## WORK REQUEST
When you write out the records, keep every line exactly as it is.

===============

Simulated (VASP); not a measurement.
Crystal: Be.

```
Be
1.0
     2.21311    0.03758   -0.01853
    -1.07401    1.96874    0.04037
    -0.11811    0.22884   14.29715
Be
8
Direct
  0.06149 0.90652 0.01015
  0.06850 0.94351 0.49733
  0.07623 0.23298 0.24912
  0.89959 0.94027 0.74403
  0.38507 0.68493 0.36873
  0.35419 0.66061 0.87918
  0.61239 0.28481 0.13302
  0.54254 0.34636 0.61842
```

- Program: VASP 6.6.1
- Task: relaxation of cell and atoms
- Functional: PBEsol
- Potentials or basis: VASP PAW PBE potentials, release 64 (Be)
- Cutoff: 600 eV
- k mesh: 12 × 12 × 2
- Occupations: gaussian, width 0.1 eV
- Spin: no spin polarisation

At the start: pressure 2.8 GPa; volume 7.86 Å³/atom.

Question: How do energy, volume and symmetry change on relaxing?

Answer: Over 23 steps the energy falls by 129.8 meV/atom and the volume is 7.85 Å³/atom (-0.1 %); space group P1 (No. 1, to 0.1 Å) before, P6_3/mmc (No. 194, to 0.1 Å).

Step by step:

===============

## RESPONSE BOX
Simulated (VASP); not a measurement.
Crystal: Be.

```
Be
1.0
     2.21311    0.03758   -0.01853
    -1.07401    1.96874    0.04037
    -0.11811    0.22884   14.29715
Be
8
Direct
  0.06149 0.90652 0.01015
  0.06850 0.94351 0.49733
  0.07623 0.23298 0.24912
  0.89959 0.94027 0.74403
  0.38507 0.68493 0.36873
  0.35419 0.66061 0.87918
  0.61239 0.28481 0.13302
  0.54254 0.34636 0.61842
```

- Program: VASP 6.6.1
- Task: relaxation of cell and atoms
- Functional: PBEsol
- Potentials or basis: VASP PAW PBE potentials, release 64 (Be)
- Cutoff: 600 eV
- k mesh: 12 × 12 × 2
- Occupations: gaussian, width 0.1 eV
- Spin: no spin polarisation

At the start: pressure 2.8 GPa; volume 7.86 Å³/atom.

Question: How do energy, volume and symmetry change on relaxing?

Answer: Over 23 steps the energy falls by 129.8 meV/atom and the volume is 7.85 Å³/atom (-0.1 %); space group P1 (No. 1, to 0.1 Å) before, P6_3/mmc (No. 194, to 0.1 Å).

Step by step:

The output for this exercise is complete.